■ DATASET EXTRACT ■

%%

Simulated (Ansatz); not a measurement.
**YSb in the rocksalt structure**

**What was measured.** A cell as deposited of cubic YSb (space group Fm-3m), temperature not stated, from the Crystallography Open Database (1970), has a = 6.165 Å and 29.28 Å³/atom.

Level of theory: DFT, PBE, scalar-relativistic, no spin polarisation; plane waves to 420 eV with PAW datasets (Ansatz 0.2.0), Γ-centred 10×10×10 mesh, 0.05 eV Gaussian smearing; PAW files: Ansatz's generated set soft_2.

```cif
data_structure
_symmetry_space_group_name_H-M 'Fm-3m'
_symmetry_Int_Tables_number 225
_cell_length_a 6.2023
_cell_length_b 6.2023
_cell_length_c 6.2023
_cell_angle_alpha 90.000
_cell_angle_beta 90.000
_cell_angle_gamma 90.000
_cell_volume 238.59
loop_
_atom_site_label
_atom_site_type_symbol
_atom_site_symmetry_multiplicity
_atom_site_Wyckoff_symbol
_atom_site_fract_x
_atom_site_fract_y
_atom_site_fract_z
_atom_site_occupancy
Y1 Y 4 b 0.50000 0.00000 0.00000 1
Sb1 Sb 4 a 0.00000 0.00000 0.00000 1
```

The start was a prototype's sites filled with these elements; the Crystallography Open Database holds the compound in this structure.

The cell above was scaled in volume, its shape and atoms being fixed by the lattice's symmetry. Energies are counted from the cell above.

%%

■ WORK REQUEST ■
Every line in the data above has to be retyped exactly.

■ TASK ANSWER ■
Simulated (Ansatz); not a measurement.
**YSb in the rocksalt structure**

**What was measured.** A cell as deposited of cubic YSb (space group Fm-3m), temperature not stated, from the Crystallography Open Database (1970), has a = 6.165 Å and 29.28 Å³/atom.

Level of theory: DFT, PBE, scalar-relativistic, no spin polarisation; plane waves to 420 eV with PAW datasets (Ansatz 0.2.0), Γ-centred 10×10×10 mesh, 0.05 eV Gaussian smearing; PAW files: Ansatz's generated set soft_2.

```cif
data_structure
_symmetry_space_group_name_H-M 'Fm-3m'
_symmetry_Int_Tables_number 225
_cell_length_a 6.2023
_cell_length_b 6.2023
_cell_length_c 6.2023
_cell_angle_alpha 90.000
_cell_angle_beta 90.000
_cell_angle_gamma 90.000
_cell_volume 238.59
loop_
_atom_site_label
_atom_site_type_symbol
_atom_site_symmetry_multiplicity
_atom_site_Wyckoff_symbol
_atom_site_fract_x
_atom_site_fract_y
_atom_site_fract_z
_atom_site_occupancy
Y1 Y 4 b 0.50000 0.00000 0.00000 1
Sb1 Sb 4 a 0.00000 0.00000 0.00000 1
```

The start was a prototype's sites filled with these elements; the Crystallography Open Database holds the compound in this structure.

The cell above was scaled in volume, its shape and atoms being fixed by the lattice's symmetry. Energies are counted from the cell above.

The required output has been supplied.